+++ DATASET RECORDS

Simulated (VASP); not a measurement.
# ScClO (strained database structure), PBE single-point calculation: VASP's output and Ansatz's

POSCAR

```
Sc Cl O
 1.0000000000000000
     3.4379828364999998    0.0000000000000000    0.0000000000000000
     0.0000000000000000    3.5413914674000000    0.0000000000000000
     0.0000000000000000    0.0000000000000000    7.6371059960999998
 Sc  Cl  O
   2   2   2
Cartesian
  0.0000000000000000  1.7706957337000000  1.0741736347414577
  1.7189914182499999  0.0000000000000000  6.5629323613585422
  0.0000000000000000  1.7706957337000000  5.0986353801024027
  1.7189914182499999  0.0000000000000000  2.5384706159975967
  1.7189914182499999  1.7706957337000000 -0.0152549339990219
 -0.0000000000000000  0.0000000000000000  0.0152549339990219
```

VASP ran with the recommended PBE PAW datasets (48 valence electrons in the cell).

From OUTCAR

++++++

#### ASSIGNED TASK:
Starting at the first line of the records above, please copy each line exactly until you reach the line containing "VASP ran with". Include that line and stop there.

#### WRITTEN ANSWER:
Simulated (VASP); not a measurement.
# ScClO (strained database structure), PBE single-point calculation: VASP's output and Ansatz's

POSCAR

```
Sc Cl O
 1.0000000000000000
     3.4379828364999998    0.0000000000000000    0.0000000000000000
     0.0000000000000000    3.5413914674000000    0.0000000000000000
     0.0000000000000000    0.0000000000000000    7.6371059960999998
 Sc  Cl  O
   2   2   2
Cartesian
  0.0000000000000000  1.7706957337000000  1.0741736347414577
  1.7189914182499999  0.0000000000000000  6.5629323613585422
  0.0000000000000000  1.7706957337000000  5.0986353801024027
  1.7189914182499999  0.0000000000000000  2.5384706159975967
  1.7189914182499999  1.7706957337000000 -0.0152549339990219
 -0.0000000000000000  0.0000000000000000  0.0152549339990219
```

VASP ran with the recommended PBE PAW datasets (48 valence electrons in the cell).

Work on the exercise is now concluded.